__________

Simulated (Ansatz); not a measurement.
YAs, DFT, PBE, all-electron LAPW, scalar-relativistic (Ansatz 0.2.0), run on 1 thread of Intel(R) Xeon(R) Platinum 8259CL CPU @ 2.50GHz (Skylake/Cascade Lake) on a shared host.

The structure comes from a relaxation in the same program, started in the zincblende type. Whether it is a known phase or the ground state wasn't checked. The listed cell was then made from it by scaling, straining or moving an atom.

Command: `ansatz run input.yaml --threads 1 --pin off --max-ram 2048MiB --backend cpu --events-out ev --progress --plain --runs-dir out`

__________

Repeat every record exactly, so that nothing is lost or altered.

Simulated (Ansatz); not a measurement.
YAs, DFT, PBE, all-electron LAPW, scalar-relativistic (Ansatz 0.2.0), run on 1 thread of Intel(R) Xeon(R) Platinum 8259CL CPU @ 2.50GHz (Skylake/Cascade Lake) on a shared host.

The structure comes from a relaxation in the same program, started in the zincblende type. Whether it is a known phase or the ground state wasn't checked. The listed cell was then made from it by scaling, straining or moving an atom.

Command: `ansatz run input.yaml --threads 1 --pin off --max-ram 2048MiB --backend cpu --events-out ev --progress --plain --runs-dir out`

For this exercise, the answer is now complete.